_Activity_.
Every line of the material below, from the top through the line with "- Even modes", should be reproduced exactly.

_Information shown_.
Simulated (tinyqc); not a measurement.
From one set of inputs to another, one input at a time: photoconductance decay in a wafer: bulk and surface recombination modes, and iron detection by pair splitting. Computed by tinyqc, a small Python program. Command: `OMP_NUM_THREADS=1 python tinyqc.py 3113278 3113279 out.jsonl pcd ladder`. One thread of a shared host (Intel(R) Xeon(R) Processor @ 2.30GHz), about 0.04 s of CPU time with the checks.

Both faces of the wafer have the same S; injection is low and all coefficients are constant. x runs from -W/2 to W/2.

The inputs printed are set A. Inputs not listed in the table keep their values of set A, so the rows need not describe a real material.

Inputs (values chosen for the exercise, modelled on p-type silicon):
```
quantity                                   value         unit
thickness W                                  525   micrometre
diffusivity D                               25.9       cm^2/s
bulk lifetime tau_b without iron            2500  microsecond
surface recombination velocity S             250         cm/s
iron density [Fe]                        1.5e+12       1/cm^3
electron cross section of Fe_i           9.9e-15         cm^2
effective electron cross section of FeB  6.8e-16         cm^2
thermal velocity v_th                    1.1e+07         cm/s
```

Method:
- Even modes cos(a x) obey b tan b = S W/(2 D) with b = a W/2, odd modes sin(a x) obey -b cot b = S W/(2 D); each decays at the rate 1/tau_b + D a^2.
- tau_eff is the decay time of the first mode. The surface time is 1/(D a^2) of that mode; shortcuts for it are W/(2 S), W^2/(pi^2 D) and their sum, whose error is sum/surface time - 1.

_Expected answer_.
Simulated (tinyqc); not a measurement.
From one set of inputs to another, one input at a time: photoconductance decay in a wafer: bulk and surface recombination modes, and iron detection by pair splitting. Computed by tinyqc, a small Python program. Command: `OMP_NUM_THREADS=1 python tinyqc.py 3113278 3113279 out.jsonl pcd ladder`. One thread of a shared host (Intel(R) Xeon(R) Processor @ 2.30GHz), about 0.04 s of CPU time with the checks.

Both faces of the wafer have the same S; injection is low and all coefficients are constant. x runs from -W/2 to W/2.

The inputs printed are set A. Inputs not listed in the table keep their values of set A, so the rows need not describe a real material.

Inputs (values chosen for the exercise, modelled on p-type silicon):
```
quantity                                   value         unit
thickness W                                  525   micrometre
diffusivity D                               25.9       cm^2/s
bulk lifetime tau_b without iron            2500  microsecond
surface recombination velocity S             250         cm/s
iron density [Fe]                        1.5e+12       1/cm^3
electron cross section of Fe_i           9.9e-15         cm^2
effective electron cross section of FeB  6.8e-16         cm^2
thermal velocity v_th                    1.1e+07         cm/s
```

Method:
- Even modes cos(a x) obey b tan b = S W/(2 D) with b = a W/2, odd modes sin(a x) obey -b cot b = S W/(2 D); each decays at the rate 1/tau_b + D a^2.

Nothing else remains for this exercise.